__Assigned task__
Transcribe the lines from the start of the data below through the line with "Program: Ansatz 0.2.0", word for word and nothing more.

---+---
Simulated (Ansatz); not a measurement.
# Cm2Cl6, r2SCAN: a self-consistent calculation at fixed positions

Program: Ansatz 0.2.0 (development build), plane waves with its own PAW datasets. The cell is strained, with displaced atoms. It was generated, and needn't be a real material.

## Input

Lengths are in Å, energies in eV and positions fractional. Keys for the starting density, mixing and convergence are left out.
---+---

__Answer area__
Simulated (Ansatz); not a measurement.
# Cm2Cl6, r2SCAN: a self-consistent calculation at fixed positions

Program: Ansatz 0.2.0 (development build), plane waves with its own PAW datasets. The cell is strained, with displaced atoms. It was generated, and needn't be a real material.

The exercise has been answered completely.